··········

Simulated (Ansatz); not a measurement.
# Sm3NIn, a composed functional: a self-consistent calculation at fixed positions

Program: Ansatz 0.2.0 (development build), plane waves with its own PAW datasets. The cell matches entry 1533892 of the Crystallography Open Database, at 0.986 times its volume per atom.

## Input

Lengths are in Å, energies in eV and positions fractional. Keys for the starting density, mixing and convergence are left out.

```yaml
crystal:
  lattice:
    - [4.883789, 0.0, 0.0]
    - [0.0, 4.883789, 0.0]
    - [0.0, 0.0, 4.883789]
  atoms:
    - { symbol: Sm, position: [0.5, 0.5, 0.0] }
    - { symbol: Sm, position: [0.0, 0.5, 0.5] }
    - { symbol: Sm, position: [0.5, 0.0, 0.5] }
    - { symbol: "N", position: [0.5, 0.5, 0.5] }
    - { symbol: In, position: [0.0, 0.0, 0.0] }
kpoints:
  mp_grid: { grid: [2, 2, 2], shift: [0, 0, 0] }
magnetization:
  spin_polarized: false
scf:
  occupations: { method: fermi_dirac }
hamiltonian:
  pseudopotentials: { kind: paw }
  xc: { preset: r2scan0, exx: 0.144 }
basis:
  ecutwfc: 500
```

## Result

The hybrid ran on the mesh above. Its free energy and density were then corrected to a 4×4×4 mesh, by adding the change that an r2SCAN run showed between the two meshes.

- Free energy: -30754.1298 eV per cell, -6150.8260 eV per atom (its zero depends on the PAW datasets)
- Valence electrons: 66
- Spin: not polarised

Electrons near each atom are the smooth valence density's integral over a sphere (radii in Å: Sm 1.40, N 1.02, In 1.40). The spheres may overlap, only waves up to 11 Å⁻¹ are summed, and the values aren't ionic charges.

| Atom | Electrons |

··········

WORK ORDER >> Your output should consist solely of the lines from the beginning of the entries through the line containing "- Spin: not polarised", reproduced exactly.

WRITTEN SOLUTION >>
Simulated (Ansatz); not a measurement.
# Sm3NIn, a composed functional: a self-consistent calculation at fixed positions

Program: Ansatz 0.2.0 (development build), plane waves with its own PAW datasets. The cell matches entry 1533892 of the Crystallography Open Database, at 0.986 times its volume per atom.

## Input

Lengths are in Å, energies in eV and positions fractional. Keys for the starting density, mixing and convergence are left out.

```yaml
crystal:
  lattice:
    - [4.883789, 0.0, 0.0]
    - [0.0, 4.883789, 0.0]
    - [0.0, 0.0, 4.883789]
  atoms:
    - { symbol: Sm, position: [0.5, 0.5, 0.0] }
    - { symbol: Sm, position: [0.0, 0.5, 0.5] }
    - { symbol: Sm, position: [0.5, 0.0, 0.5] }
    - { symbol: "N", position: [0.5, 0.5, 0.5] }
    - { symbol: In, position: [0.0, 0.0, 0.0] }
kpoints:
  mp_grid: { grid: [2, 2, 2], shift: [0, 0, 0] }
magnetization:
  spin_polarized: false
scf:
  occupations: { method: fermi_dirac }
hamiltonian:
  pseudopotentials: { kind: paw }
  xc: { preset: r2scan0, exx: 0.144 }
basis:
  ecutwfc: 500
```

## Result

The hybrid ran on the mesh above. Its free energy and density were then corrected to a 4×4×4 mesh, by adding the change that an r2SCAN run showed between the two meshes.

- Free energy: -30754.1298 eV per cell, -6150.8260 eV per atom (its zero depends on the PAW datasets)
- Valence electrons: 66
- Spin: not polarised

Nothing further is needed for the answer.